● INFORMATION PROVIDED
[Start of section]

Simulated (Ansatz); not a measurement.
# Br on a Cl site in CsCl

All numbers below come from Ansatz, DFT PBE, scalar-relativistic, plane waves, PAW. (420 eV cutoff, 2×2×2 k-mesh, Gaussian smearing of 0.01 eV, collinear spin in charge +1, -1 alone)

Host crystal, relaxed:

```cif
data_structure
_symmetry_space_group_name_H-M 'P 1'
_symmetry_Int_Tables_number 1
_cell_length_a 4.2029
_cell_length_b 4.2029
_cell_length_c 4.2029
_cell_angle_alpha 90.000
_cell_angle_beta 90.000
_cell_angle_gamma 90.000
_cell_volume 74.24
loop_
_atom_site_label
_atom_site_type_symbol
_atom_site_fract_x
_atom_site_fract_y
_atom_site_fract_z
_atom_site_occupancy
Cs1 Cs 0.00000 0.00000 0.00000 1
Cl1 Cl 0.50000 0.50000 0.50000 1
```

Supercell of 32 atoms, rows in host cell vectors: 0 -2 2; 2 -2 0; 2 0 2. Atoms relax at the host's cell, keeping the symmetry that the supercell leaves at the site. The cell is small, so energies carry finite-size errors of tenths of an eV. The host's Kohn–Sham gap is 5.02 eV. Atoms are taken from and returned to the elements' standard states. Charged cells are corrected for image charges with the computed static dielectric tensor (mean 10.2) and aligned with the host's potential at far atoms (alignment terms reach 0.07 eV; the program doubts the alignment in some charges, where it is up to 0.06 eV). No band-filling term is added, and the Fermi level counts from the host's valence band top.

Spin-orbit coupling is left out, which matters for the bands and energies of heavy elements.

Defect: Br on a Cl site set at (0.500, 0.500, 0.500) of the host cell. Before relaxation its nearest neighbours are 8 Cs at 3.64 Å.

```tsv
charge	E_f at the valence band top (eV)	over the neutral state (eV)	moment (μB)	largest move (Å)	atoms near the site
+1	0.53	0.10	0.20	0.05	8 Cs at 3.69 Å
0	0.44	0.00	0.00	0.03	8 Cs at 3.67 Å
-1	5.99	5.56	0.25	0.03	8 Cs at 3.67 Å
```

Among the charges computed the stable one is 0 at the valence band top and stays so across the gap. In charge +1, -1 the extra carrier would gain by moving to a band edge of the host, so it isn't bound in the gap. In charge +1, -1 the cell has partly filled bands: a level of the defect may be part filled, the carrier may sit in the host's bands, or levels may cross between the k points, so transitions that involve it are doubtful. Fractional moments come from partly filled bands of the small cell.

[End of section]

Only the lines above, from the first through the one holding "Spin-orbit coupling is", are to be output, and they must be copied exactly.

Simulated (Ansatz); not a measurement.
# Br on a Cl site in CsCl

All numbers below come from Ansatz, DFT PBE, scalar-relativistic, plane waves, PAW. (420 eV cutoff, 2×2×2 k-mesh, Gaussian smearing of 0.01 eV, collinear spin in charge +1, -1 alone)

Host crystal, relaxed:

```cif
data_structure
_symmetry_space_group_name_H-M 'P 1'
_symmetry_Int_Tables_number 1
_cell_length_a 4.2029
_cell_length_b 4.2029
_cell_length_c 4.2029
_cell_angle_alpha 90.000
_cell_angle_beta 90.000
_cell_angle_gamma 90.000
_cell_volume 74.24
loop_
_atom_site_label
_atom_site_type_symbol
_atom_site_fract_x
_atom_site_fract_y
_atom_site_fract_z
_atom_site_occupancy
Cs1 Cs 0.00000 0.00000 0.00000 1
Cl1 Cl 0.50000 0.50000 0.50000 1
```

Supercell of 32 atoms, rows in host cell vectors: 0 -2 2; 2 -2 0; 2 0 2. Atoms relax at the host's cell, keeping the symmetry that the supercell leaves at the site. The cell is small, so energies carry finite-size errors of tenths of an eV. The host's Kohn–Sham gap is 5.02 eV. Atoms are taken from and returned to the elements' standard states. Charged cells are corrected for image charges with the computed static dielectric tensor (mean 10.2) and aligned with the host's potential at far atoms (alignment terms reach 0.07 eV; the program doubts the alignment in some charges, where it is up to 0.06 eV). No band-filling term is added, and the Fermi level counts from the host's valence band top.

Spin-orbit coupling is left out, which matters for the bands and energies of heavy elements.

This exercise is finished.